ASSIGNED TASK: For the listing below, return the line containing "4343 | 4322 |", the line containing "The tabulated heats", and all lines in between, exactly as written and nothing else.

Content starts

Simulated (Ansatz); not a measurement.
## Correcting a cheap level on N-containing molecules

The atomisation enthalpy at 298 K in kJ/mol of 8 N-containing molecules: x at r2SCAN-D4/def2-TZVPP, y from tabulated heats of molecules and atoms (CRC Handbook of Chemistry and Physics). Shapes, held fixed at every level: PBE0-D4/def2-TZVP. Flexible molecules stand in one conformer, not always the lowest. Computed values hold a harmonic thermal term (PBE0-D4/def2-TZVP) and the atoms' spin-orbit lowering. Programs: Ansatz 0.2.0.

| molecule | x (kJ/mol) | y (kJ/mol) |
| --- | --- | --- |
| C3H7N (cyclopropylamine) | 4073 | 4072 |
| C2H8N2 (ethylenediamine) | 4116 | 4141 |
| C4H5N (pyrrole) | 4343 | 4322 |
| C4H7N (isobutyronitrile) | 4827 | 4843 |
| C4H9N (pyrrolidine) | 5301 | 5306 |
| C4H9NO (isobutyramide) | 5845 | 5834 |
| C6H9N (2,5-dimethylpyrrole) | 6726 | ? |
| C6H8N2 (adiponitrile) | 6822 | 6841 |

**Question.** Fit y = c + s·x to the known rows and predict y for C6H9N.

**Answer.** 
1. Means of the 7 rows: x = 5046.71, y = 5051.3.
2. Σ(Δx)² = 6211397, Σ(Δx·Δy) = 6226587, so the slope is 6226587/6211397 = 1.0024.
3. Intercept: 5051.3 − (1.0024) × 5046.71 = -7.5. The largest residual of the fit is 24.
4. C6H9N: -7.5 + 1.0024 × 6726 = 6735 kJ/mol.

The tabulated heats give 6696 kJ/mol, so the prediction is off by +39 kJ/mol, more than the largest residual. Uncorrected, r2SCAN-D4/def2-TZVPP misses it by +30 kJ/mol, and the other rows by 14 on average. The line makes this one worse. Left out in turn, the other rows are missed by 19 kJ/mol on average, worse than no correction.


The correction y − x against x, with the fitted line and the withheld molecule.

Content ends

WRITTEN REPLY:
| C4H5N (pyrrole) | 4343 | 4322 |
| C4H7N (isobutyronitrile) | 4827 | 4843 |
| C4H9N (pyrrolidine) | 5301 | 5306 |
| C4H9NO (isobutyramide) | 5845 | 5834 |
| C6H9N (2,5-dimethylpyrrole) | 6726 | ? |
| C6H8N2 (adiponitrile) | 6822 | 6841 |

**Question.** Fit y = c + s·x to the known rows and predict y for C6H9N.

**Answer.** 
1. Means of the 7 rows: x = 5046.71, y = 5051.3.
2. Σ(Δx)² = 6211397, Σ(Δx·Δy) = 6226587, so the slope is 6226587/6211397 = 1.0024.
3. Intercept: 5051.3 − (1.0024) × 5046.71 = -7.5. The largest residual of the fit is 24.
4. C6H9N: -7.5 + 1.0024 × 6726 = 6735 kJ/mol.

The tabulated heats give 6696 kJ/mol, so the prediction is off by +39 kJ/mol, more than the largest residual. Uncorrected, r2SCAN-D4/def2-TZVPP misses it by +30 kJ/mol, and the other rows by 14 on average. The line makes this one worse. Left out in turn, the other rows are missed by 19 kJ/mol on average, worse than no correction.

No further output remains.